- REQUIREMENT
Working from the top of the records below, reproduce each line exactly, ending once you have written the line containing "Program: Ansatz 0.2.0".

- DATA SUPPLIED
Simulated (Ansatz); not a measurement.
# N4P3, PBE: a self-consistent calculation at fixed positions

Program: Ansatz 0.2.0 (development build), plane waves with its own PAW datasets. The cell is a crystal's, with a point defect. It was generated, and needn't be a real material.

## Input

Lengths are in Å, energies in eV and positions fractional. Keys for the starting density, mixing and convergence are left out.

- TASK OUTPUT
Simulated (Ansatz); not a measurement.
# N4P3, PBE: a self-consistent calculation at fixed positions

Program: Ansatz 0.2.0 (development build), plane waves with its own PAW datasets. The cell is a crystal's, with a point defect. It was generated, and needn't be a real material.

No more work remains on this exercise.